◆ ◆ ◆ ◆

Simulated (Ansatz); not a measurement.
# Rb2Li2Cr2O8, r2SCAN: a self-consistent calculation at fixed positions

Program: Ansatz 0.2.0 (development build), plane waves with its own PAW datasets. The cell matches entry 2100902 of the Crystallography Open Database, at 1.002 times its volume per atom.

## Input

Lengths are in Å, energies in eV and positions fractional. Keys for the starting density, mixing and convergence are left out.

◆ ◆ ◆ ◆

* **Required action**
Output each line exactly, from the first line of the data down to the line that contains "# Rb2Li2Cr2O8, r2SCAN: a", both included.

* **Exercise solution**
Simulated (Ansatz); not a measurement.
# Rb2Li2Cr2O8, r2SCAN: a self-consistent calculation at fixed positions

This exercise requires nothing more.